*** Begin section ***

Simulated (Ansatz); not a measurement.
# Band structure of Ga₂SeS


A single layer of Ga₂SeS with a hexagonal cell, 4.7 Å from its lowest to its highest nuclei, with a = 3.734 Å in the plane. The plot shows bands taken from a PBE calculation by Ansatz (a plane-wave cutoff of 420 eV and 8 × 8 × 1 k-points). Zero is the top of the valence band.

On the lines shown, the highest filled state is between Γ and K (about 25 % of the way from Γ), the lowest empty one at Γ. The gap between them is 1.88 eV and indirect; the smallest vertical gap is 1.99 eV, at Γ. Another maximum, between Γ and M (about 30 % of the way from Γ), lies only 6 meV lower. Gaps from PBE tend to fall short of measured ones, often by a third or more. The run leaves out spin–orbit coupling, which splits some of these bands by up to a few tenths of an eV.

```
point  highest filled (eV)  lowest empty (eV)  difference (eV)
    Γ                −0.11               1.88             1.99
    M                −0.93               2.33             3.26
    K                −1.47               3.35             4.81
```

*** End section ***

Work instruction. What you give back should be exactly the lines of the data above from the line with "# Band structure of Ga₂SeS" through the line with "A single layer", both of those included, and nothing more.

Exercise output.
# Band structure of Ga₂SeS


A single layer of Ga₂SeS with a hexagonal cell, 4.7 Å from its lowest to its highest nuclei, with a = 3.734 Å in the plane. The plot shows bands taken from a PBE calculation by Ansatz (a plane-wave cutoff of 420 eV and 8 × 8 × 1 k-points). Zero is the top of the valence band.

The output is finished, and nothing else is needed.